==============================

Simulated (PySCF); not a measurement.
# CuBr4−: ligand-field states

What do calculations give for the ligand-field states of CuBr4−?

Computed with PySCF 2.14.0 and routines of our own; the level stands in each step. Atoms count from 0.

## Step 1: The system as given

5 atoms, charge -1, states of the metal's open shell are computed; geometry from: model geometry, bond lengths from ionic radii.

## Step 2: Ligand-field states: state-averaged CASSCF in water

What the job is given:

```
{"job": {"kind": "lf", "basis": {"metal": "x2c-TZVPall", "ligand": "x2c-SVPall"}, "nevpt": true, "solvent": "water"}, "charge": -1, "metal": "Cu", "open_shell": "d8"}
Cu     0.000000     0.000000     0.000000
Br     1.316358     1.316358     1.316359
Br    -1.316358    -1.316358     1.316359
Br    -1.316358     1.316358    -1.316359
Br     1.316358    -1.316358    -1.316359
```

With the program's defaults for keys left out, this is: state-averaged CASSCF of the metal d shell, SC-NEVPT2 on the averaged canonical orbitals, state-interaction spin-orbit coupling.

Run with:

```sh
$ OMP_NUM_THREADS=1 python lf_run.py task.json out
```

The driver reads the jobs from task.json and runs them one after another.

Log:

==============================

◆ **Activity**
Using the data above, print exactly the lines from the line that contains "What the job" through the line that contains "The driver reads", with both included.

◆ **Reply**
What the job is given:

```
{"job": {"kind": "lf", "basis": {"metal": "x2c-TZVPall", "ligand": "x2c-SVPall"}, "nevpt": true, "solvent": "water"}, "charge": -1, "metal": "Cu", "open_shell": "d8"}
Cu     0.000000     0.000000     0.000000
Br     1.316358     1.316358     1.316359
Br    -1.316358    -1.316358     1.316359
Br    -1.316358     1.316358    -1.316359
Br     1.316358    -1.316358    -1.316359
```

With the program's defaults for keys left out, this is: state-averaged CASSCF of the metal d shell, SC-NEVPT2 on the averaged canonical orbitals, state-interaction spin-orbit coupling.

Run with:

```sh
$ OMP_NUM_THREADS=1 python lf_run.py task.json out
```

The driver reads the jobs from task.json and runs them one after another.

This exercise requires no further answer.